DATA RECORDS ::
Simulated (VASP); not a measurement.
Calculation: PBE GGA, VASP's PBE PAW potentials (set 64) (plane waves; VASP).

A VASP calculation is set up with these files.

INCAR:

WORK TASK :: Restate each entry above word for word.

TASK RESPONSE ::
Simulated (VASP); not a measurement.
Calculation: PBE GGA, VASP's PBE PAW potentials (set 64) (plane waves; VASP).

A VASP calculation is set up with these files.

INCAR:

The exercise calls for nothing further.